ACTIVITY - Repeat exactly the lines from the start of the records below through the line that contains "VASP 6.6.1, band", including both.

DATA -
- - - -

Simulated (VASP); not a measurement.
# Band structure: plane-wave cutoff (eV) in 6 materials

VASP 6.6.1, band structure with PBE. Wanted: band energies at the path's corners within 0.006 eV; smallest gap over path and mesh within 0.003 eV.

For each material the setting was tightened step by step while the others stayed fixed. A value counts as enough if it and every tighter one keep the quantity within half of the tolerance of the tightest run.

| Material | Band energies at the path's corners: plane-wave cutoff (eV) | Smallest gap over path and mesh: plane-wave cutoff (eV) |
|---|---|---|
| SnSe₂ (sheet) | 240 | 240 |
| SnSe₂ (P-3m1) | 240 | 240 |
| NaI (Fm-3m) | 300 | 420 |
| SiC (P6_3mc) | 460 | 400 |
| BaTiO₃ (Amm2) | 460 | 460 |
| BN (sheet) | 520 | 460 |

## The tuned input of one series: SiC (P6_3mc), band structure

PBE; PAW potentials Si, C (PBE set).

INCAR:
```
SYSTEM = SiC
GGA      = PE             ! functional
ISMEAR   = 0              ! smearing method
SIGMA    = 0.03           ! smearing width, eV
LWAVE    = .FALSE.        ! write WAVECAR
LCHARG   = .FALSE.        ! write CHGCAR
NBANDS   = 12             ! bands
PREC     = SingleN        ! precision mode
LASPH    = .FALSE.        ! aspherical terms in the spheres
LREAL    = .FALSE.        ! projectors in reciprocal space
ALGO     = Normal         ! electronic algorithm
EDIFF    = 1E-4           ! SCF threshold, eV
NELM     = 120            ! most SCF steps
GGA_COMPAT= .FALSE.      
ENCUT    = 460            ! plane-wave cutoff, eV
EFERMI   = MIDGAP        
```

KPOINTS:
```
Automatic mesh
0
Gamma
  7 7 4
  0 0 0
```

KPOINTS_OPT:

- - - -

YOUR SOLUTION -
Simulated (VASP); not a measurement.
# Band structure: plane-wave cutoff (eV) in 6 materials

VASP 6.6.1, band structure with PBE. Wanted: band energies at the path's corners within 0.006 eV; smallest gap over path and mesh within 0.003 eV.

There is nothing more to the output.